Given records>
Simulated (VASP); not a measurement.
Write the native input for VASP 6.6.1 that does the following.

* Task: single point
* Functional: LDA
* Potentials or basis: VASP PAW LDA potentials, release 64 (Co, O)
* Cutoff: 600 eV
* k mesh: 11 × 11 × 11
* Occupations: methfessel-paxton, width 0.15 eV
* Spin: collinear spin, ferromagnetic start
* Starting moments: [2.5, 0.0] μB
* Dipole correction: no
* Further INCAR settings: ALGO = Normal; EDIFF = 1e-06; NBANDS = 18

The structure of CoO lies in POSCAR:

Required action> Copy out the data exactly as it stands, leaving nothing out.

Your response>
Simulated (VASP); not a measurement.
Write the native input for VASP 6.6.1 that does the following.

* Task: single point
* Functional: LDA
* Potentials or basis: VASP PAW LDA potentials, release 64 (Co, O)
* Cutoff: 600 eV
* k mesh: 11 × 11 × 11
* Occupations: methfessel-paxton, width 0.15 eV
* Spin: collinear spin, ferromagnetic start
* Starting moments: [2.5, 0.0] μB
* Dipole correction: no
* Further INCAR settings: ALGO = Normal; EDIFF = 1e-06; NBANDS = 18

The structure of CoO lies in POSCAR:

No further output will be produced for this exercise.